Start with the first line of the material. Repeat each line exactly through the one that contains "- Energy extrapolated".

--- SOURCE INFORMATION Enclosed Below ---

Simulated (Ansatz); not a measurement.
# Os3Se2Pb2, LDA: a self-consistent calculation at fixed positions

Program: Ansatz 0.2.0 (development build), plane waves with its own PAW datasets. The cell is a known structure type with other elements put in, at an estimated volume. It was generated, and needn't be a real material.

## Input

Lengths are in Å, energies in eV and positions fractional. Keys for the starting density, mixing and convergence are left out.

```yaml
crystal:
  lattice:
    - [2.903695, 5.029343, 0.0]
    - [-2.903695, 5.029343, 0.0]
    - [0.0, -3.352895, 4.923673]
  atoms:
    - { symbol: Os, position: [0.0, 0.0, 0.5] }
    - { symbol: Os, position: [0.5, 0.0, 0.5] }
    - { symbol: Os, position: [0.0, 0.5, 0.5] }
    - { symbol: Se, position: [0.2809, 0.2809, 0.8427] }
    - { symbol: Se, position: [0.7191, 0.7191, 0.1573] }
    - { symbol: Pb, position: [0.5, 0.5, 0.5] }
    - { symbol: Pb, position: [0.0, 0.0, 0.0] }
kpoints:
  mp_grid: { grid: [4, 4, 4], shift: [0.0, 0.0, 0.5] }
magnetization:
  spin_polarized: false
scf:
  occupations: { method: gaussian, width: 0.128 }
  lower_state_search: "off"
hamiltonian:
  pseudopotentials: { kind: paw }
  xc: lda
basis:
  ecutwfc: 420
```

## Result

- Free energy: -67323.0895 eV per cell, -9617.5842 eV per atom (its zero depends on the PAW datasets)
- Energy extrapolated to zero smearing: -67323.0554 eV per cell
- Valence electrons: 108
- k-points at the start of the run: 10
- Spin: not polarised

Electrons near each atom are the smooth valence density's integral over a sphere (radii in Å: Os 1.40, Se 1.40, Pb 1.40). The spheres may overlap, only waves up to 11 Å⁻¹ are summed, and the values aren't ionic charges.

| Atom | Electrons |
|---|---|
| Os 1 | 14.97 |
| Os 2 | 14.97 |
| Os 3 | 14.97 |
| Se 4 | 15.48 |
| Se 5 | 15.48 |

--- End of Enclosed SOURCE INFORMATION ---

• [RESPONSE BOX]
Simulated (Ansatz); not a measurement.
# Os3Se2Pb2, LDA: a self-consistent calculation at fixed positions

Program: Ansatz 0.2.0 (development build), plane waves with its own PAW datasets. The cell is a known structure type with other elements put in, at an estimated volume. It was generated, and needn't be a real material.

## Input

Lengths are in Å, energies in eV and positions fractional. Keys for the starting density, mixing and convergence are left out.

```yaml
crystal:
  lattice:
    - [2.903695, 5.029343, 0.0]
    - [-2.903695, 5.029343, 0.0]
    - [0.0, -3.352895, 4.923673]
  atoms:
    - { symbol: Os, position: [0.0, 0.0, 0.5] }
    - { symbol: Os, position: [0.5, 0.0, 0.5] }
    - { symbol: Os, position: [0.0, 0.5, 0.5] }
    - { symbol: Se, position: [0.2809, 0.2809, 0.8427] }
    - { symbol: Se, position: [0.7191, 0.7191, 0.1573] }
    - { symbol: Pb, position: [0.5, 0.5, 0.5] }
    - { symbol: Pb, position: [0.0, 0.0, 0.0] }
kpoints:
  mp_grid: { grid: [4, 4, 4], shift: [0.0, 0.0, 0.5] }
magnetization:
  spin_polarized: false
scf:
  occupations: { method: gaussian, width: 0.128 }
  lower_state_search: "off"
hamiltonian:
  pseudopotentials: { kind: paw }
  xc: lda
basis:
  ecutwfc: 420
```

## Result

- Free energy: -67323.0895 eV per cell, -9617.5842 eV per atom (its zero depends on the PAW datasets)
- Energy extrapolated to zero smearing: -67323.0554 eV per cell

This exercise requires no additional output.